__Records shown__
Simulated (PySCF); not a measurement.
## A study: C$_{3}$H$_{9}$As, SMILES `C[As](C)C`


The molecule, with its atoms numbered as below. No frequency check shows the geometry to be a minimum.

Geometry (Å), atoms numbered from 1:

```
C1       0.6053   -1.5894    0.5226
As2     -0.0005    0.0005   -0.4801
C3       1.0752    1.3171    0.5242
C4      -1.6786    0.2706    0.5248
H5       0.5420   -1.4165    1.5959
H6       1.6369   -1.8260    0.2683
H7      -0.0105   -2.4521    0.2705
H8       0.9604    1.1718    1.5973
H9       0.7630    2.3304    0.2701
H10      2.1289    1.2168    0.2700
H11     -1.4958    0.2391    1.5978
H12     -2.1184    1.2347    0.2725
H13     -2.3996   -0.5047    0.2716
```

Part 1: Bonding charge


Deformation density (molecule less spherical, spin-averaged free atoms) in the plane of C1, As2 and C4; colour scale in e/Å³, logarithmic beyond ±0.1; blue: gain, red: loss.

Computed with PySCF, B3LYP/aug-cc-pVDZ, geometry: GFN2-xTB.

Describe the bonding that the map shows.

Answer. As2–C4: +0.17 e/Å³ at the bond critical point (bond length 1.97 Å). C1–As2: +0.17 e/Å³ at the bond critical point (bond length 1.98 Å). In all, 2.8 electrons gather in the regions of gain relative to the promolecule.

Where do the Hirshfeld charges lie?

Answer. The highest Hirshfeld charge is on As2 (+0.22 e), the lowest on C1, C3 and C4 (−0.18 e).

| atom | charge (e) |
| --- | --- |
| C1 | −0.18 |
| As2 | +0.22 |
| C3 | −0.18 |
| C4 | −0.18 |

__Work order__
Write the whole listing out again exactly.

__Written response__
Simulated (PySCF); not a measurement.
## A study: C$_{3}$H$_{9}$As, SMILES `C[As](C)C`


The molecule, with its atoms numbered as below. No frequency check shows the geometry to be a minimum.

Geometry (Å), atoms numbered from 1:

```
C1       0.6053   -1.5894    0.5226
As2     -0.0005    0.0005   -0.4801
C3       1.0752    1.3171    0.5242
C4      -1.6786    0.2706    0.5248
H5       0.5420   -1.4165    1.5959
H6       1.6369   -1.8260    0.2683
H7      -0.0105   -2.4521    0.2705
H8       0.9604    1.1718    1.5973
H9       0.7630    2.3304    0.2701
H10      2.1289    1.2168    0.2700
H11     -1.4958    0.2391    1.5978
H12     -2.1184    1.2347    0.2725
H13     -2.3996   -0.5047    0.2716
```

Part 1: Bonding charge


Deformation density (molecule less spherical, spin-averaged free atoms) in the plane of C1, As2 and C4; colour scale in e/Å³, logarithmic beyond ±0.1; blue: gain, red: loss.

Computed with PySCF, B3LYP/aug-cc-pVDZ, geometry: GFN2-xTB.

Describe the bonding that the map shows.

Answer. As2–C4: +0.17 e/Å³ at the bond critical point (bond length 1.97 Å). C1–As2: +0.17 e/Å³ at the bond critical point (bond length 1.98 Å). In all, 2.8 electrons gather in the regions of gain relative to the promolecule.

Where do the Hirshfeld charges lie?

Answer. The highest Hirshfeld charge is on As2 (+0.22 e), the lowest on C1, C3 and C4 (−0.18 e).

| atom | charge (e) |
| --- | --- |
| C1 | −0.18 |
| As2 | +0.22 |
| C3 | −0.18 |
| C4 | −0.18 |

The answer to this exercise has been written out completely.